====

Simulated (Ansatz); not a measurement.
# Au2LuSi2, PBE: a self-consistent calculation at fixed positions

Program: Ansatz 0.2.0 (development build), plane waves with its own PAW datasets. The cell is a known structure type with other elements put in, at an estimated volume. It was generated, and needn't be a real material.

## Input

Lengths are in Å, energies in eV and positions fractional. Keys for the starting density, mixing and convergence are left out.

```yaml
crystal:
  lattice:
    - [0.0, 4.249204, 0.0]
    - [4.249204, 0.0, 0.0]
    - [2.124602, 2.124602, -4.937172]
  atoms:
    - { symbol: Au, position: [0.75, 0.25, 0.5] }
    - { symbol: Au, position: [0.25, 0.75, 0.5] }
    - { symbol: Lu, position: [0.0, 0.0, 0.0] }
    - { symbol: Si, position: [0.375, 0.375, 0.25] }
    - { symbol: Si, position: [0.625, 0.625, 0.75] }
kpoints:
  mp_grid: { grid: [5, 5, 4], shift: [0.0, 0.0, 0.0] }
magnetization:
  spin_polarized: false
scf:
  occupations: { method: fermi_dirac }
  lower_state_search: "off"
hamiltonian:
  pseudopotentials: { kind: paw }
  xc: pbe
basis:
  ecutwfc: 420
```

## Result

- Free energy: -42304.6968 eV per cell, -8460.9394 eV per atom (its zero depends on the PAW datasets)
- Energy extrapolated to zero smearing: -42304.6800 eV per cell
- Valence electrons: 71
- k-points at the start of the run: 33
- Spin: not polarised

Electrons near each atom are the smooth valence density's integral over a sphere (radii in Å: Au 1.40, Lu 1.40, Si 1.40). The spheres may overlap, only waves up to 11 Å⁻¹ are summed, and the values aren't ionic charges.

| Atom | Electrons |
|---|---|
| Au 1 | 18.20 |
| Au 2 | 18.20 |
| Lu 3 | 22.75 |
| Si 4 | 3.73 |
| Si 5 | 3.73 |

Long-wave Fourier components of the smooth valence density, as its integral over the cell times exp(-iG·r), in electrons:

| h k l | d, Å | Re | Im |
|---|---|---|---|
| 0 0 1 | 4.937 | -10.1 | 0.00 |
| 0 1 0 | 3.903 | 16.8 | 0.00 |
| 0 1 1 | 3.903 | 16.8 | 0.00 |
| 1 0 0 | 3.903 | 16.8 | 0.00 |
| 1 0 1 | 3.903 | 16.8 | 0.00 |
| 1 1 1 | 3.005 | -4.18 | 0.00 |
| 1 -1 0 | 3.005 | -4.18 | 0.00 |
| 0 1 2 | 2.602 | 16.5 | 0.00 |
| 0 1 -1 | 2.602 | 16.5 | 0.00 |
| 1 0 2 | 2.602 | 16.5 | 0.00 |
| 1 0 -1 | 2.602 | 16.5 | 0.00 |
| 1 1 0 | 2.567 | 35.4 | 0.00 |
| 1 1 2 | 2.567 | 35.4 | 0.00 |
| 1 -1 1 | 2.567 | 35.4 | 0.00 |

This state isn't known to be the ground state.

====

From the first line of the data above through the line containing "Si 5 | 3.73 |", repeat each line exactly, and add nothing.

Simulated (Ansatz); not a measurement.
# Au2LuSi2, PBE: a self-consistent calculation at fixed positions

Program: Ansatz 0.2.0 (development build), plane waves with its own PAW datasets. The cell is a known structure type with other elements put in, at an estimated volume. It was generated, and needn't be a real material.

## Input

Lengths are in Å, energies in eV and positions fractional. Keys for the starting density, mixing and convergence are left out.

```yaml
crystal:
  lattice:
    - [0.0, 4.249204, 0.0]
    - [4.249204, 0.0, 0.0]
    - [2.124602, 2.124602, -4.937172]
  atoms:
    - { symbol: Au, position: [0.75, 0.25, 0.5] }
    - { symbol: Au, position: [0.25, 0.75, 0.5] }
    - { symbol: Lu, position: [0.0, 0.0, 0.0] }
    - { symbol: Si, position: [0.375, 0.375, 0.25] }
    - { symbol: Si, position: [0.625, 0.625, 0.75] }
kpoints:
  mp_grid: { grid: [5, 5, 4], shift: [0.0, 0.0, 0.0] }
magnetization:
  spin_polarized: false
scf:
  occupations: { method: fermi_dirac }
  lower_state_search: "off"
hamiltonian:
  pseudopotentials: { kind: paw }
  xc: pbe
basis:
  ecutwfc: 420
```

## Result

- Free energy: -42304.6968 eV per cell, -8460.9394 eV per atom (its zero depends on the PAW datasets)
- Energy extrapolated to zero smearing: -42304.6800 eV per cell
- Valence electrons: 71
- k-points at the start of the run: 33
- Spin: not polarised

Electrons near each atom are the smooth valence density's integral over a sphere (radii in Å: Au 1.40, Lu 1.40, Si 1.40). The spheres may overlap, only waves up to 11 Å⁻¹ are summed, and the values aren't ionic charges.

| Atom | Electrons |
|---|---|
| Au 1 | 18.20 |
| Au 2 | 18.20 |
| Lu 3 | 22.75 |
| Si 4 | 3.73 |
| Si 5 | 3.73 |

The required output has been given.